= = = = =

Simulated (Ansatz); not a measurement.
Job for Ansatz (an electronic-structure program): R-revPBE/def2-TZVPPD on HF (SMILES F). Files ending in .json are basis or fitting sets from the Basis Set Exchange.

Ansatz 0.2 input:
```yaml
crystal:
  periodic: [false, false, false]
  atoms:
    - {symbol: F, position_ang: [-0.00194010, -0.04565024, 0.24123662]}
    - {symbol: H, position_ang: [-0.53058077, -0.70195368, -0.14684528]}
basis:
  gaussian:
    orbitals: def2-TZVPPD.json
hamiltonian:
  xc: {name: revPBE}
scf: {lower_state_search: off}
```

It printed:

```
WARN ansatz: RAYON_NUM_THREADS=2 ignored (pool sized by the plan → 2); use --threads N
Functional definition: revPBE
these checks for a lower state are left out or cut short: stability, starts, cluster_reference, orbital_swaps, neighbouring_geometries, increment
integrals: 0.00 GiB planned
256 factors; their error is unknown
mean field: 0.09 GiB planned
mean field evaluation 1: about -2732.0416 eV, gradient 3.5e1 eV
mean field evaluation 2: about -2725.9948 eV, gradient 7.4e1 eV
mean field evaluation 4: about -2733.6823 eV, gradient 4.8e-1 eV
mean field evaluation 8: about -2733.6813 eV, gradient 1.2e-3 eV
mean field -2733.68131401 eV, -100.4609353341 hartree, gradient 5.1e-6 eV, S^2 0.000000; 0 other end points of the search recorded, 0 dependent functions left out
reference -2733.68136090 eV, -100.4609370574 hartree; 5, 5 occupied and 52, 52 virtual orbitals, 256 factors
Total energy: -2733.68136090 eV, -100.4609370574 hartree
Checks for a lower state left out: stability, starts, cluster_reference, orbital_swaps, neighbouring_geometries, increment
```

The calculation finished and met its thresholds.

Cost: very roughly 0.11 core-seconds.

= = = = =

[WORK ITEM]: Repeat exactly the lines that run from the opening of the listing through the line holding "The calculation finished". Leave out everything else.

[ANSWER SPACE]:
Simulated (Ansatz); not a measurement.
Job for Ansatz (an electronic-structure program): R-revPBE/def2-TZVPPD on HF (SMILES F). Files ending in .json are basis or fitting sets from the Basis Set Exchange.

Ansatz 0.2 input:
```yaml
crystal:
  periodic: [false, false, false]
  atoms:
    - {symbol: F, position_ang: [-0.00194010, -0.04565024, 0.24123662]}
    - {symbol: H, position_ang: [-0.53058077, -0.70195368, -0.14684528]}
basis:
  gaussian:
    orbitals: def2-TZVPPD.json
hamiltonian:
  xc: {name: revPBE}
scf: {lower_state_search: off}
```

It printed:

```
WARN ansatz: RAYON_NUM_THREADS=2 ignored (pool sized by the plan → 2); use --threads N
Functional definition: revPBE
these checks for a lower state are left out or cut short: stability, starts, cluster_reference, orbital_swaps, neighbouring_geometries, increment
integrals: 0.00 GiB planned
256 factors; their error is unknown
mean field: 0.09 GiB planned
mean field evaluation 1: about -2732.0416 eV, gradient 3.5e1 eV
mean field evaluation 2: about -2725.9948 eV, gradient 7.4e1 eV
mean field evaluation 4: about -2733.6823 eV, gradient 4.8e-1 eV
mean field evaluation 8: about -2733.6813 eV, gradient 1.2e-3 eV
mean field -2733.68131401 eV, -100.4609353341 hartree, gradient 5.1e-6 eV, S^2 0.000000; 0 other end points of the search recorded, 0 dependent functions left out
reference -2733.68136090 eV, -100.4609370574 hartree; 5, 5 occupied and 52, 52 virtual orbitals, 256 factors
Total energy: -2733.68136090 eV, -100.4609370574 hartree
Checks for a lower state left out: stability, starts, cluster_reference, orbital_swaps, neighbouring_geometries, increment
```

The calculation finished and met its thresholds.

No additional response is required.